DATA UNDER STUDY »
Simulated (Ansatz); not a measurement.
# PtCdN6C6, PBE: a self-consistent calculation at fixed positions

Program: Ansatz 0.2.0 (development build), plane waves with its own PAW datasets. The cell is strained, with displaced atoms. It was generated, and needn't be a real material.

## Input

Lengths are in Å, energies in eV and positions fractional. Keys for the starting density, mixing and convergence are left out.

WORK TASK »
Lines from the start of the entries through the one containing "# PtCdN6C6, PBE: a" are to be set down again exactly, both ends included.

REPLY »
Simulated (Ansatz); not a measurement.
# PtCdN6C6, PBE: a self-consistent calculation at fixed positions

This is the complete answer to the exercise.